Can you restate the records below word for word?

================
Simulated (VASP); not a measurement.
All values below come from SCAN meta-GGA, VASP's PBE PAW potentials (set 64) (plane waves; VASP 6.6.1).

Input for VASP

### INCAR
================

» **SOLUTION**
Simulated (VASP); not a measurement.
All values below come from SCAN meta-GGA, VASP's PBE PAW potentials (set 64) (plane waves; VASP 6.6.1).

Input for VASP

### INCAR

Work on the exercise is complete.